> [Supplied material]

══════

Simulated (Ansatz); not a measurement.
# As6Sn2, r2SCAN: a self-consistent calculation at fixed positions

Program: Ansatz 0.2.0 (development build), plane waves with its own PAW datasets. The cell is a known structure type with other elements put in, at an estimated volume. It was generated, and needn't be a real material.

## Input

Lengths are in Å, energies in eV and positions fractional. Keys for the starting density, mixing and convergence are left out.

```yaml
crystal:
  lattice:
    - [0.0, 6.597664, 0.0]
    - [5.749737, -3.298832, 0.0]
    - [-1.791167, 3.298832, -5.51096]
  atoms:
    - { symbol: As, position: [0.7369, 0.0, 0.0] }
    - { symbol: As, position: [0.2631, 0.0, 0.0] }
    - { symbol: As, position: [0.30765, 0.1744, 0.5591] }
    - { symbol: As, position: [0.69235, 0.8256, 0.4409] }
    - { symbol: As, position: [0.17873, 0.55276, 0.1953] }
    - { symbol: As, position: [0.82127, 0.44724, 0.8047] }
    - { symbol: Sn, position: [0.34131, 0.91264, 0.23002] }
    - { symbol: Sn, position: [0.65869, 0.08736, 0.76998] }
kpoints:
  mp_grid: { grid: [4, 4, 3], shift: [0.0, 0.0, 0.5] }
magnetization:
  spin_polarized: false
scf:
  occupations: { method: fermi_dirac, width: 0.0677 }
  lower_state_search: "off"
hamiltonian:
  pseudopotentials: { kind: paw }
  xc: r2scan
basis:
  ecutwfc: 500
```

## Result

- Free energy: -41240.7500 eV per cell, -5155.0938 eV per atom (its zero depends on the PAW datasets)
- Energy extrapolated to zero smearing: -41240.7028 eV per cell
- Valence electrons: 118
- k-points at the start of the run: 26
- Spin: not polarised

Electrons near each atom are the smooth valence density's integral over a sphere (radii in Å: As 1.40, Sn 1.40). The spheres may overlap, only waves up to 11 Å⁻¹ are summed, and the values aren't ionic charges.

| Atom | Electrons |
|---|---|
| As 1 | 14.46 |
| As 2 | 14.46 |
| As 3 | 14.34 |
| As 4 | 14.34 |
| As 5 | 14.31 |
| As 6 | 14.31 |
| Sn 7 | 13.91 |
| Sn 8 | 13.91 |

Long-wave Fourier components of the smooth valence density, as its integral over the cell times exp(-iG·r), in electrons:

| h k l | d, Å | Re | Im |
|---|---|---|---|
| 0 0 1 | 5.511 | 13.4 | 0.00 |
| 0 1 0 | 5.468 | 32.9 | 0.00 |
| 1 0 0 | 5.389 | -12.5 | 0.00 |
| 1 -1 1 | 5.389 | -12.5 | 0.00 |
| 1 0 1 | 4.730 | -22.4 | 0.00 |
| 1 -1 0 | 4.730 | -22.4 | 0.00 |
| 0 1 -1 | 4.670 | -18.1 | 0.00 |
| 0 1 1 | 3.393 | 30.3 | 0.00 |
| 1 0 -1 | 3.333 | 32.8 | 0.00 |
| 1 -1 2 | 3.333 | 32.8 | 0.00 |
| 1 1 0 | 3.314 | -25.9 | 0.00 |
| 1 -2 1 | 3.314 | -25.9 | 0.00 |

══════

> [Work instruction] Repeat the entries above verbatim, but only from the line that has "Atom | Electrons |" down to the line that has "0 | 3.314 | -25.9 | 0.00 |", inclusive.

> [Task response]
| Atom | Electrons |
|---|---|
| As 1 | 14.46 |
| As 2 | 14.46 |
| As 3 | 14.34 |
| As 4 | 14.34 |
| As 5 | 14.31 |
| As 6 | 14.31 |
| Sn 7 | 13.91 |
| Sn 8 | 13.91 |

Long-wave Fourier components of the smooth valence density, as its integral over the cell times exp(-iG·r), in electrons:

| h k l | d, Å | Re | Im |
|---|---|---|---|
| 0 0 1 | 5.511 | 13.4 | 0.00 |
| 0 1 0 | 5.468 | 32.9 | 0.00 |
| 1 0 0 | 5.389 | -12.5 | 0.00 |
| 1 -1 1 | 5.389 | -12.5 | 0.00 |
| 1 0 1 | 4.730 | -22.4 | 0.00 |
| 1 -1 0 | 4.730 | -22.4 | 0.00 |
| 0 1 -1 | 4.670 | -18.1 | 0.00 |
| 0 1 1 | 3.393 | 30.3 | 0.00 |
| 1 0 -1 | 3.333 | 32.8 | 0.00 |
| 1 -1 2 | 3.333 | 32.8 | 0.00 |
| 1 1 0 | 3.314 | -25.9 | 0.00 |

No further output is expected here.